Type out the entries again, matching each one exactly.

Segment Start: Extracted information

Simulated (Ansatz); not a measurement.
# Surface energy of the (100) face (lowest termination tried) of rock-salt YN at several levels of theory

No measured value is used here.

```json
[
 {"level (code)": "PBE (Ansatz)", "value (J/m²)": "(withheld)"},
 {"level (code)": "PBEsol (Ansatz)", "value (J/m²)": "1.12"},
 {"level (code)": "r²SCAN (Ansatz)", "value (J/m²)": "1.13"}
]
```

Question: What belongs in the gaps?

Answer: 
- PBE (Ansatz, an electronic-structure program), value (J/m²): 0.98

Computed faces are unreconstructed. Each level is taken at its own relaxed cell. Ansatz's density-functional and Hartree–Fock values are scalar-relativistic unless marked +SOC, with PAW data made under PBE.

Segment End: Extracted information

» Problem solution
Simulated (Ansatz); not a measurement.
# Surface energy of the (100) face (lowest termination tried) of rock-salt YN at several levels of theory

No measured value is used here.

```json
[
 {"level (code)": "PBE (Ansatz)", "value (J/m²)": "(withheld)"},
 {"level (code)": "PBEsol (Ansatz)", "value (J/m²)": "1.12"},
 {"level (code)": "r²SCAN (Ansatz)", "value (J/m²)": "1.13"}
]
```

Question: What belongs in the gaps?

Answer: 
- PBE (Ansatz, an electronic-structure program), value (J/m²): 0.98

Computed faces are unreconstructed. Each level is taken at its own relaxed cell. Ansatz's density-functional and Hartree–Fock values are scalar-relativistic unless marked +SOC, with PAW data made under PBE.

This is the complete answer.